Requirement — Each line in the listing below needs to be transcribed exactly.

Record extracts —
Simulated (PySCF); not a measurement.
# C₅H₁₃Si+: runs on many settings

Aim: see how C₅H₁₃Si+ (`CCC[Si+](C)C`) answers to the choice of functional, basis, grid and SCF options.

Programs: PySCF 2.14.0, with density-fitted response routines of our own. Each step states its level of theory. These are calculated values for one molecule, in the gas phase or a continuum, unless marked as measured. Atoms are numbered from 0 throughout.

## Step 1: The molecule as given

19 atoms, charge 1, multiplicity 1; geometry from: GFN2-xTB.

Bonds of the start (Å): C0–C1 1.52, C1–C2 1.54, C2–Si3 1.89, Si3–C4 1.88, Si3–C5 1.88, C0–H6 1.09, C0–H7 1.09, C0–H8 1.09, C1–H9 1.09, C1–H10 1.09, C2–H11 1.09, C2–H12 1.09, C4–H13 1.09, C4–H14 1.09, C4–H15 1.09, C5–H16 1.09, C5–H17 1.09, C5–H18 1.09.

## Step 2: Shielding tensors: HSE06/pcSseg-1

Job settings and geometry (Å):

Solution —
Simulated (PySCF); not a measurement.
# C₅H₁₃Si+: runs on many settings

Aim: see how C₅H₁₃Si+ (`CCC[Si+](C)C`) answers to the choice of functional, basis, grid and SCF options.

Programs: PySCF 2.14.0, with density-fitted response routines of our own. Each step states its level of theory. These are calculated values for one molecule, in the gas phase or a continuum, unless marked as measured. Atoms are numbered from 0 throughout.

## Step 1: The molecule as given

19 atoms, charge 1, multiplicity 1; geometry from: GFN2-xTB.

Bonds of the start (Å): C0–C1 1.52, C1–C2 1.54, C2–Si3 1.89, Si3–C4 1.88, Si3–C5 1.88, C0–H6 1.09, C0–H7 1.09, C0–H8 1.09, C1–H9 1.09, C1–H10 1.09, C2–H11 1.09, C2–H12 1.09, C4–H13 1.09, C4–H14 1.09, C4–H15 1.09, C5–H16 1.09, C5–H17 1.09, C5–H18 1.09.

## Step 2: Shielding tensors: HSE06/pcSseg-1

Job settings and geometry (Å):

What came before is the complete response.